_Activity_
Give again, word for word, every line in the entries below from the line with "- Spin: no spin polarisation" up to and including the line with "Hardware: 1 thread", and no other line.

_Entries supplied_
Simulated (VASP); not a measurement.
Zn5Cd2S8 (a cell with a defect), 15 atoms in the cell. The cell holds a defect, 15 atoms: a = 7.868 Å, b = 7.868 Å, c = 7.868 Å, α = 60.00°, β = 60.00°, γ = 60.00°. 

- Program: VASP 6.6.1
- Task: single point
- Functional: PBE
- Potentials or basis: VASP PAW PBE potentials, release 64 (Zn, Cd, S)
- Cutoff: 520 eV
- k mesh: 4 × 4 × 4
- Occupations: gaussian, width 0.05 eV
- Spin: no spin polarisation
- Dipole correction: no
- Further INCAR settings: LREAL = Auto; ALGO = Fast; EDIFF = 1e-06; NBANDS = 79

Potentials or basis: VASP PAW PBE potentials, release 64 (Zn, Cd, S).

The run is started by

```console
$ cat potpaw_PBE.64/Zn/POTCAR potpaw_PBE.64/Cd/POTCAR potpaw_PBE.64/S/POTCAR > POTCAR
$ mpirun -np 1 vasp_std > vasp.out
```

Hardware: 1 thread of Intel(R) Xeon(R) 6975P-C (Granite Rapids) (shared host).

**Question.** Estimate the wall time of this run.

_Exercise solution_
- Spin: no spin polarisation
- Dipole correction: no
- Further INCAR settings: LREAL = Auto; ALGO = Fast; EDIFF = 1e-06; NBANDS = 79

Potentials or basis: VASP PAW PBE potentials, release 64 (Zn, Cd, S).

The run is started by

```console
$ cat potpaw_PBE.64/Zn/POTCAR potpaw_PBE.64/Cd/POTCAR potpaw_PBE.64/S/POTCAR > POTCAR
$ mpirun -np 1 vasp_std > vasp.out
```

Hardware: 1 thread of Intel(R) Xeon(R) 6975P-C (Granite Rapids) (shared host).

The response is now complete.